- - -
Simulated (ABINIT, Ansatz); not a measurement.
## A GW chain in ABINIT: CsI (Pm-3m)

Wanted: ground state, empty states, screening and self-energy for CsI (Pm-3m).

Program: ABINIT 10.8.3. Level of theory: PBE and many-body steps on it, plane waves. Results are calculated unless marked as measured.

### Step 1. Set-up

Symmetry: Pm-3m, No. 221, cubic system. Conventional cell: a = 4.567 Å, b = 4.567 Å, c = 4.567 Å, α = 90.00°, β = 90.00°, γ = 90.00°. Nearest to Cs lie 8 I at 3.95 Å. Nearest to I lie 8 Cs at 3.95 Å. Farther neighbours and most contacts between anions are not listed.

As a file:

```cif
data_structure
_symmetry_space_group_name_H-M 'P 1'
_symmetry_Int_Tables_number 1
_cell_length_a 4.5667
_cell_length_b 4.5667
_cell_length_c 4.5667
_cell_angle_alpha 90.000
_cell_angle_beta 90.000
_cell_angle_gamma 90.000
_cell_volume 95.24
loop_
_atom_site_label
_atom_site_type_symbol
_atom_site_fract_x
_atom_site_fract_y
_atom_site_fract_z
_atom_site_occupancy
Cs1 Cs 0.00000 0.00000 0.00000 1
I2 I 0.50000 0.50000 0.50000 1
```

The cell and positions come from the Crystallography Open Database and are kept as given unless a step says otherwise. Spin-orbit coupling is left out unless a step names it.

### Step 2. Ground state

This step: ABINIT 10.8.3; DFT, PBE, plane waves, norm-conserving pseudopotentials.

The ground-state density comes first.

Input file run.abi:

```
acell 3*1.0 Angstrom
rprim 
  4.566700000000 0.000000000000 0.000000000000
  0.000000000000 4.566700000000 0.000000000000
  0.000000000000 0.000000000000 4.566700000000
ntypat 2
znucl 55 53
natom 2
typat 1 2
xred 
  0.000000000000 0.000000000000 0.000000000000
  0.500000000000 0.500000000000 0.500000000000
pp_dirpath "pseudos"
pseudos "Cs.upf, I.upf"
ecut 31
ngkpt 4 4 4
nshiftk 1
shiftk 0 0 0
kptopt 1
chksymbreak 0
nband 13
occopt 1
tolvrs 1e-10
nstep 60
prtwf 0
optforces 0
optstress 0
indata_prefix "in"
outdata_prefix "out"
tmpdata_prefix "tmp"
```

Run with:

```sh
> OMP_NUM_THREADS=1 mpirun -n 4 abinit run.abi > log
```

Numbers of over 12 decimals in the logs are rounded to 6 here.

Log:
- - -

Work request
Output the lines above exactly, but only those between the line holding "### Step 2. Ground state" and the line holding "Numbers of over", inclusive.

Task result
### Step 2. Ground state

This step: ABINIT 10.8.3; DFT, PBE, plane waves, norm-conserving pseudopotentials.

The ground-state density comes first.

Input file run.abi:

```
acell 3*1.0 Angstrom
rprim 
  4.566700000000 0.000000000000 0.000000000000
  0.000000000000 4.566700000000 0.000000000000
  0.000000000000 0.000000000000 4.566700000000
ntypat 2
znucl 55 53
natom 2
typat 1 2
xred 
  0.000000000000 0.000000000000 0.000000000000
  0.500000000000 0.500000000000 0.500000000000
pp_dirpath "pseudos"
pseudos "Cs.upf, I.upf"
ecut 31
ngkpt 4 4 4
nshiftk 1
shiftk 0 0 0
kptopt 1
chksymbreak 0
nband 13
occopt 1
tolvrs 1e-10
nstep 60
prtwf 0
optforces 0
optstress 0
indata_prefix "in"
outdata_prefix "out"
tmpdata_prefix "tmp"
```

Run with:

```sh
> OMP_NUM_THREADS=1 mpirun -n 4 abinit run.abi > log
```

Numbers of over 12 decimals in the logs are rounded to 6 here.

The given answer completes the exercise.